→ **Record extracts**:
◇ ◇ ◇
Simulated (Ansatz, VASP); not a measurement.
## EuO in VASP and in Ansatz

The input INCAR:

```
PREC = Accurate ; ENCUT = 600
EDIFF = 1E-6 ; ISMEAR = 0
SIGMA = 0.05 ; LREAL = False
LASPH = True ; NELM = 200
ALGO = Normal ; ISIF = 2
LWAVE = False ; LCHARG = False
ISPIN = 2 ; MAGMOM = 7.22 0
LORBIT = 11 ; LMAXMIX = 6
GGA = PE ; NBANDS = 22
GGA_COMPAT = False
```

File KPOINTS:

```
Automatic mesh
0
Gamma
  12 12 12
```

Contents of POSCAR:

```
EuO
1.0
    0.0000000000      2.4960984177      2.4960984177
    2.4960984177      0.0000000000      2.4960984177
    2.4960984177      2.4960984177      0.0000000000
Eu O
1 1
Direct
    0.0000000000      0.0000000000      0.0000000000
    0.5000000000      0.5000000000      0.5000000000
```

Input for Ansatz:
◇ ◇ ◇

→ **Work instruction**:
The job here is to write out all the entries again exactly.

→ **Your solution**:
Simulated (Ansatz, VASP); not a measurement.
## EuO in VASP and in Ansatz

The input INCAR:

```
PREC = Accurate ; ENCUT = 600
EDIFF = 1E-6 ; ISMEAR = 0
SIGMA = 0.05 ; LREAL = False
LASPH = True ; NELM = 200
ALGO = Normal ; ISIF = 2
LWAVE = False ; LCHARG = False
ISPIN = 2 ; MAGMOM = 7.22 0
LORBIT = 11 ; LMAXMIX = 6
GGA = PE ; NBANDS = 22
GGA_COMPAT = False
```

File KPOINTS:

```
Automatic mesh
0
Gamma
  12 12 12
```

Contents of POSCAR:

```
EuO
1.0
    0.0000000000      2.4960984177      2.4960984177
    2.4960984177      0.0000000000      2.4960984177
    2.4960984177      2.4960984177      0.0000000000
Eu O
1 1
Direct
    0.0000000000      0.0000000000      0.0000000000
    0.5000000000      0.5000000000      0.5000000000
```

Input for Ansatz:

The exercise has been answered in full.